### Exercise:
Please transcribe every record below exactly as written.

### Data provided:
▼

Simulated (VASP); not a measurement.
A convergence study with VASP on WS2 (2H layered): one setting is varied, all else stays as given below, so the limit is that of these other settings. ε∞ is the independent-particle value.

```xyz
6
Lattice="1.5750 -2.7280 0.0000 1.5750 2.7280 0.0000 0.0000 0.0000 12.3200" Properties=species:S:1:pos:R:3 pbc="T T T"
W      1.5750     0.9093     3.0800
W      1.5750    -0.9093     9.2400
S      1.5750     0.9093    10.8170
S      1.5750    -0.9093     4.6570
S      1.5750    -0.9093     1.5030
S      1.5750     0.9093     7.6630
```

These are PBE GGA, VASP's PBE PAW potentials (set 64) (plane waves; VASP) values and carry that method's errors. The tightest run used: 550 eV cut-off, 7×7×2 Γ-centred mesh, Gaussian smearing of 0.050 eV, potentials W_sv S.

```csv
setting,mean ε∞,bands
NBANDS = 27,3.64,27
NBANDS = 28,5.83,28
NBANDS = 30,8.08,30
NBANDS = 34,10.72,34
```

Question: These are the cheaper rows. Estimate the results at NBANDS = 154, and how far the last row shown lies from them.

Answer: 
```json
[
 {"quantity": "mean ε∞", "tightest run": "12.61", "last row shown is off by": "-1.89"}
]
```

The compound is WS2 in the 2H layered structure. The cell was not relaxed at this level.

▲

### Answer space:
Simulated (VASP); not a measurement.
A convergence study with VASP on WS2 (2H layered): one setting is varied, all else stays as given below, so the limit is that of these other settings. ε∞ is the independent-particle value.

```xyz
6
Lattice="1.5750 -2.7280 0.0000 1.5750 2.7280 0.0000 0.0000 0.0000 12.3200" Properties=species:S:1:pos:R:3 pbc="T T T"
W      1.5750     0.9093     3.0800
W      1.5750    -0.9093     9.2400
S      1.5750     0.9093    10.8170
S      1.5750    -0.9093     4.6570
S      1.5750    -0.9093     1.5030
S      1.5750     0.9093     7.6630
```

These are PBE GGA, VASP's PBE PAW potentials (set 64) (plane waves; VASP) values and carry that method's errors. The tightest run used: 550 eV cut-off, 7×7×2 Γ-centred mesh, Gaussian smearing of 0.050 eV, potentials W_sv S.

```csv
setting,mean ε∞,bands
NBANDS = 27,3.64,27
NBANDS = 28,5.83,28
NBANDS = 30,8.08,30
NBANDS = 34,10.72,34
```

Question: These are the cheaper rows. Estimate the results at NBANDS = 154, and how far the last row shown lies from them.

Answer: 
```json
[
 {"quantity": "mean ε∞", "tightest run": "12.61", "last row shown is off by": "-1.89"}
]
```

The compound is WS2 in the 2H layered structure. The cell was not relaxed at this level.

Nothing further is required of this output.